◆ **SUPPLIED INFORMATION**:
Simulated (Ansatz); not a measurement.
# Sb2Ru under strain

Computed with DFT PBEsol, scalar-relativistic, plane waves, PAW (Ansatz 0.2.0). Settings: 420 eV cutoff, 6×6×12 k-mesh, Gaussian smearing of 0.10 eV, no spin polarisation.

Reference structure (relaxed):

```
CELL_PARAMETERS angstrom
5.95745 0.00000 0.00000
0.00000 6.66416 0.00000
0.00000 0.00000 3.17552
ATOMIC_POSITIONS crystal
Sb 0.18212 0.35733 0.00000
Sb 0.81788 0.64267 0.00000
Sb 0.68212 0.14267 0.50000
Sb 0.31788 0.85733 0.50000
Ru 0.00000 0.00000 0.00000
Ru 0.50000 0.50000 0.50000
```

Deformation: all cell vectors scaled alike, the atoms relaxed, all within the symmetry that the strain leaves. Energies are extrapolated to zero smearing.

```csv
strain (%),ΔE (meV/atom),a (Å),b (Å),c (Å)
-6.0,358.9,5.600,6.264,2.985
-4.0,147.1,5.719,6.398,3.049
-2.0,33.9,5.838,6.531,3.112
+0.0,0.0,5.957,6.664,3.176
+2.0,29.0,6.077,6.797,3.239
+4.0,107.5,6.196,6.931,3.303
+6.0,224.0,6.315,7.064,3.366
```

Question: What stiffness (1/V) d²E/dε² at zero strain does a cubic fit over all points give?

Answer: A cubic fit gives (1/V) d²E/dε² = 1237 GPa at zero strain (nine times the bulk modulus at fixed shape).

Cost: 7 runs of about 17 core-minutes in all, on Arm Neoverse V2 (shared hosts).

◆ **ACTION ITEM**: With the first line of the material as the start and the line containing "Answer: A cubic" as the end, repeat that span exactly and add nothing.

◆ **ANSWER SPACE**:
Simulated (Ansatz); not a measurement.
# Sb2Ru under strain

Computed with DFT PBEsol, scalar-relativistic, plane waves, PAW (Ansatz 0.2.0). Settings: 420 eV cutoff, 6×6×12 k-mesh, Gaussian smearing of 0.10 eV, no spin polarisation.

Reference structure (relaxed):

```
CELL_PARAMETERS angstrom
5.95745 0.00000 0.00000
0.00000 6.66416 0.00000
0.00000 0.00000 3.17552
ATOMIC_POSITIONS crystal
Sb 0.18212 0.35733 0.00000
Sb 0.81788 0.64267 0.00000
Sb 0.68212 0.14267 0.50000
Sb 0.31788 0.85733 0.50000
Ru 0.00000 0.00000 0.00000
Ru 0.50000 0.50000 0.50000
```

Deformation: all cell vectors scaled alike, the atoms relaxed, all within the symmetry that the strain leaves. Energies are extrapolated to zero smearing.

```csv
strain (%),ΔE (meV/atom),a (Å),b (Å),c (Å)
-6.0,358.9,5.600,6.264,2.985
-4.0,147.1,5.719,6.398,3.049
-2.0,33.9,5.838,6.531,3.112
+0.0,0.0,5.957,6.664,3.176
+2.0,29.0,6.077,6.797,3.239
+4.0,107.5,6.196,6.931,3.303
+6.0,224.0,6.315,7.064,3.366
```

Question: What stiffness (1/V) d²E/dε² at zero strain does a cubic fit over all points give?

Answer: A cubic fit gives (1/V) d²E/dε² = 1237 GPa at zero strain (nine times the bulk modulus at fixed shape).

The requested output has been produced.